WORK ITEM | The full listing, copied exactly, is the required output.

DATA EXTRACT |
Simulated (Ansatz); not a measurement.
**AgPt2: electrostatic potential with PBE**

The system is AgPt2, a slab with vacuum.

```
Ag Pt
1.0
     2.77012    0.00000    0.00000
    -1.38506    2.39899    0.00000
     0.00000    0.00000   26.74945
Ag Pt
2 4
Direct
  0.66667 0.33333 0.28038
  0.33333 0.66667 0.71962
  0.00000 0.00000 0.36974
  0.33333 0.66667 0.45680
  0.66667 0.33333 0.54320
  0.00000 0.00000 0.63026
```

ANSWER AREA |
Simulated (Ansatz); not a measurement.
**AgPt2: electrostatic potential with PBE**

The system is AgPt2, a slab with vacuum.

```
Ag Pt
1.0
     2.77012    0.00000    0.00000
    -1.38506    2.39899    0.00000
     0.00000    0.00000   26.74945
Ag Pt
2 4
Direct
  0.66667 0.33333 0.28038
  0.33333 0.66667 0.71962
  0.00000 0.00000 0.36974
  0.33333 0.66667 0.45680
  0.66667 0.33333 0.54320
  0.00000 0.00000 0.63026
```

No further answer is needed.